Task item
Your answer should be the data below, reproduced with nothing changed.

[Data extract Boundary: Start]
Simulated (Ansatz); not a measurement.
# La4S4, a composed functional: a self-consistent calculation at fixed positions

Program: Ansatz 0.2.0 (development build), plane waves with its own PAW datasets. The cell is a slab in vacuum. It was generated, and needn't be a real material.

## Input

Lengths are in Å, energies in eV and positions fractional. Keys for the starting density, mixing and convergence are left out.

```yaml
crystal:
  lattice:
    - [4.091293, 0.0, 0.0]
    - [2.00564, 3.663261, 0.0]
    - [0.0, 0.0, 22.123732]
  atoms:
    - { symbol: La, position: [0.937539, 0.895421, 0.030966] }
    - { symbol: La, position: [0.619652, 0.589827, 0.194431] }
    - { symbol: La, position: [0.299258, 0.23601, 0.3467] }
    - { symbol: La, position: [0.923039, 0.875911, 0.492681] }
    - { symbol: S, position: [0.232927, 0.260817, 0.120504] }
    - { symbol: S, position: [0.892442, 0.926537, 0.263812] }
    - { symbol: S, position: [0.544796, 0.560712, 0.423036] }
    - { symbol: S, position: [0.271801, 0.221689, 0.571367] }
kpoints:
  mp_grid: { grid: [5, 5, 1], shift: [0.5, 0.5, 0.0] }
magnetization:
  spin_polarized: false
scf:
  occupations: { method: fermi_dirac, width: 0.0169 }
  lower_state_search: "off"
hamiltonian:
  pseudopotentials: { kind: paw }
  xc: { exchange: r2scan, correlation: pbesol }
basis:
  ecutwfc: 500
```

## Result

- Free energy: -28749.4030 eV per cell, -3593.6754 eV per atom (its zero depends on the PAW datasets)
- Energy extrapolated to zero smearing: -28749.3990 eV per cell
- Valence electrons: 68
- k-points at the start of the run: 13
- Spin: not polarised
[Data extract Boundary: End]

Exercise output
Simulated (Ansatz); not a measurement.
# La4S4, a composed functional: a self-consistent calculation at fixed positions

Program: Ansatz 0.2.0 (development build), plane waves with its own PAW datasets. The cell is a slab in vacuum. It was generated, and needn't be a real material.

## Input

Lengths are in Å, energies in eV and positions fractional. Keys for the starting density, mixing and convergence are left out.

```yaml
crystal:
  lattice:
    - [4.091293, 0.0, 0.0]
    - [2.00564, 3.663261, 0.0]
    - [0.0, 0.0, 22.123732]
  atoms:
    - { symbol: La, position: [0.937539, 0.895421, 0.030966] }
    - { symbol: La, position: [0.619652, 0.589827, 0.194431] }
    - { symbol: La, position: [0.299258, 0.23601, 0.3467] }
    - { symbol: La, position: [0.923039, 0.875911, 0.492681] }
    - { symbol: S, position: [0.232927, 0.260817, 0.120504] }
    - { symbol: S, position: [0.892442, 0.926537, 0.263812] }
    - { symbol: S, position: [0.544796, 0.560712, 0.423036] }
    - { symbol: S, position: [0.271801, 0.221689, 0.571367] }
kpoints:
  mp_grid: { grid: [5, 5, 1], shift: [0.5, 0.5, 0.0] }
magnetization:
  spin_polarized: false
scf:
  occupations: { method: fermi_dirac, width: 0.0169 }
  lower_state_search: "off"
hamiltonian:
  pseudopotentials: { kind: paw }
  xc: { exchange: r2scan, correlation: pbesol }
basis:
  ecutwfc: 500
```

## Result

- Free energy: -28749.4030 eV per cell, -3593.6754 eV per atom (its zero depends on the PAW datasets)
- Energy extrapolated to zero smearing: -28749.3990 eV per cell
- Valence electrons: 68
- k-points at the start of the run: 13
- Spin: not polarised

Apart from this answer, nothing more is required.